********************

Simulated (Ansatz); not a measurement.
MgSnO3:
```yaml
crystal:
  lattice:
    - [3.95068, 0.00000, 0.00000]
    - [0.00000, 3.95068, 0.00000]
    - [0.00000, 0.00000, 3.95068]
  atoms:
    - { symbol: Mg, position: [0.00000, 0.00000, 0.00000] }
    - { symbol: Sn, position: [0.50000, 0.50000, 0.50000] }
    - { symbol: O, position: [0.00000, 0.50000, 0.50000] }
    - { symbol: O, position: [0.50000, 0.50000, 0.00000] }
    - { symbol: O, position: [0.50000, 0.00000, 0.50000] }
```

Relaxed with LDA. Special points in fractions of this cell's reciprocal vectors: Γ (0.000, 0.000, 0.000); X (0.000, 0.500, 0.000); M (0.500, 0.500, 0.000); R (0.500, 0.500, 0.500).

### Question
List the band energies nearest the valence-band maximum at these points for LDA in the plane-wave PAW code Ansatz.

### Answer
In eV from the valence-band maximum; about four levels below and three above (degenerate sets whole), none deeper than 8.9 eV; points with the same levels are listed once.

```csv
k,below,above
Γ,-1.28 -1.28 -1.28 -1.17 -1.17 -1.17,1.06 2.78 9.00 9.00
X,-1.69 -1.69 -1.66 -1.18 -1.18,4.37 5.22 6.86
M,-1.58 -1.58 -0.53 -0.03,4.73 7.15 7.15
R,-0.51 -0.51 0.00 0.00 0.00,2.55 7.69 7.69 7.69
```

********************

*Brief:* Go through the material and set every line down again exactly.

*Answer section:*
Simulated (Ansatz); not a measurement.
MgSnO3:
```yaml
crystal:
  lattice:
    - [3.95068, 0.00000, 0.00000]
    - [0.00000, 3.95068, 0.00000]
    - [0.00000, 0.00000, 3.95068]
  atoms:
    - { symbol: Mg, position: [0.00000, 0.00000, 0.00000] }
    - { symbol: Sn, position: [0.50000, 0.50000, 0.50000] }
    - { symbol: O, position: [0.00000, 0.50000, 0.50000] }
    - { symbol: O, position: [0.50000, 0.50000, 0.00000] }
    - { symbol: O, position: [0.50000, 0.00000, 0.50000] }
```

Relaxed with LDA. Special points in fractions of this cell's reciprocal vectors: Γ (0.000, 0.000, 0.000); X (0.000, 0.500, 0.000); M (0.500, 0.500, 0.000); R (0.500, 0.500, 0.500).

### Question
List the band energies nearest the valence-band maximum at these points for LDA in the plane-wave PAW code Ansatz.

### Answer
In eV from the valence-band maximum; about four levels below and three above (degenerate sets whole), none deeper than 8.9 eV; points with the same levels are listed once.

```csv
k,below,above
Γ,-1.28 -1.28 -1.28 -1.17 -1.17 -1.17,1.06 2.78 9.00 9.00
X,-1.69 -1.69 -1.66 -1.18 -1.18,4.37 5.22 6.86
M,-1.58 -1.58 -0.53 -0.03,4.73 7.15 7.15
R,-0.51 -0.51 0.00 0.00 0.00,2.55 7.69 7.69 7.69
```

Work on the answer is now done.